:: EXERCISE DATA
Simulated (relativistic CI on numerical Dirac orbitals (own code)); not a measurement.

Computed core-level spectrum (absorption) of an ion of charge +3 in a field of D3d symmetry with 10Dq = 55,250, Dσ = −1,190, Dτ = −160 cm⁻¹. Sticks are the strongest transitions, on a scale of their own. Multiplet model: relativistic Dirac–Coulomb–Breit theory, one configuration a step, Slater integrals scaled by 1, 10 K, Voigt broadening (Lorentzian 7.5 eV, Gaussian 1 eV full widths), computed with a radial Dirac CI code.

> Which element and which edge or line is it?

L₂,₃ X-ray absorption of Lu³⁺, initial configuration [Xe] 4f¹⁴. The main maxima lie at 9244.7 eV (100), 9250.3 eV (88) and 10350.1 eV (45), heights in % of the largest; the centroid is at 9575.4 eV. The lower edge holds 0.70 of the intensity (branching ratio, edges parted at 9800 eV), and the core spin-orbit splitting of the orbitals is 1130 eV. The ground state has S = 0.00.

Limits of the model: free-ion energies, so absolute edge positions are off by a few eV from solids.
::::

- EXERCISE:
Transcribe, exactly and without additions, the lines of the records above, beginning with the line that contains "line is it?" and ending with the line that contains "L₂,₃ X-ray absorption", both included.

- WRITTEN ANSWER:
> Which element and which edge or line is it?

L₂,₃ X-ray absorption of Lu³⁺, initial configuration [Xe] 4f¹⁴. The main maxima lie at 9244.7 eV (100), 9250.3 eV (88) and 10350.1 eV (45), heights in % of the largest; the centroid is at 9575.4 eV. The lower edge holds 0.70 of the intensity (branching ratio, edges parted at 9800 eV), and the core spin-orbit splitting of the orbitals is 1130 eV. The ground state has S = 0.00.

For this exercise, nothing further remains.